BEGIN

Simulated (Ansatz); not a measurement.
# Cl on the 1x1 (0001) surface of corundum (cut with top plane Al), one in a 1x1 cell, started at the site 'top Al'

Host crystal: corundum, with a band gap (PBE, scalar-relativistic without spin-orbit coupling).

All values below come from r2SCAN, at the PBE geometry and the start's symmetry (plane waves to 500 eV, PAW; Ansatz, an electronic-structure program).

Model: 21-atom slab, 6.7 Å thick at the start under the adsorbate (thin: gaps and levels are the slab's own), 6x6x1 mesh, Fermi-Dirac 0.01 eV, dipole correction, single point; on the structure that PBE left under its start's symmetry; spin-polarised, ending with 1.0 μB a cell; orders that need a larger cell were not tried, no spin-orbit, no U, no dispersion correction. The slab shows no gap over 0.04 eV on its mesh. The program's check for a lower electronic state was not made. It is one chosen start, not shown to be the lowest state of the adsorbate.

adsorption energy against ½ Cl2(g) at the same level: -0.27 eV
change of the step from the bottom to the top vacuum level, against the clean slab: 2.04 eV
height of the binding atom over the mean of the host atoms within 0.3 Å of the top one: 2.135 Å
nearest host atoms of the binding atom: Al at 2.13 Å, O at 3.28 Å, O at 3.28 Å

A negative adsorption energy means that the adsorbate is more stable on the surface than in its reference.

END

» **Work item**
Return the lines exactly as they stand, please. Start at the top of the material and finish with the line where "All values below" appears.

» **Task response**
Simulated (Ansatz); not a measurement.
# Cl on the 1x1 (0001) surface of corundum (cut with top plane Al), one in a 1x1 cell, started at the site 'top Al'

Host crystal: corundum, with a band gap (PBE, scalar-relativistic without spin-orbit coupling).

All values below come from r2SCAN, at the PBE geometry and the start's symmetry (plane waves to 500 eV, PAW; Ansatz, an electronic-structure program).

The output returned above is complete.